*Work instruction*
Please retype the material beneath this task exactly, starting with its first line and finishing with the line containing "Quantum ESPRESSO 7.5".

*Given information*

********

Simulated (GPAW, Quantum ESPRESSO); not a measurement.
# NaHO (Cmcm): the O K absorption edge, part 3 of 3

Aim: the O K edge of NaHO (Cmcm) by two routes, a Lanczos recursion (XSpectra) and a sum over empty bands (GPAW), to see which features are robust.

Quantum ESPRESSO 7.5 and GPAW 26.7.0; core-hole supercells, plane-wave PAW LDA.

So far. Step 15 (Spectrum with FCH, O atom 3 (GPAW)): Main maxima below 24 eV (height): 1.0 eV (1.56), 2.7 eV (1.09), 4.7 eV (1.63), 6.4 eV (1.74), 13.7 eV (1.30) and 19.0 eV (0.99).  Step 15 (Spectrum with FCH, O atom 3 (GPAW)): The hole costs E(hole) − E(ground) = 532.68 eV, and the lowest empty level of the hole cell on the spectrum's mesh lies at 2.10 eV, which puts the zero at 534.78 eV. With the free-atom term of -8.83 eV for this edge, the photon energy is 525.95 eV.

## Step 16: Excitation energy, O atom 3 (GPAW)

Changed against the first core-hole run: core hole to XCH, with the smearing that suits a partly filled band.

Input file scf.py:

********

*Exercise solution*
Simulated (GPAW, Quantum ESPRESSO); not a measurement.
# NaHO (Cmcm): the O K absorption edge, part 3 of 3

Aim: the O K edge of NaHO (Cmcm) by two routes, a Lanczos recursion (XSpectra) and a sum over empty bands (GPAW), to see which features are robust.

Quantum ESPRESSO 7.5 and GPAW 26.7.0; core-hole supercells, plane-wave PAW LDA.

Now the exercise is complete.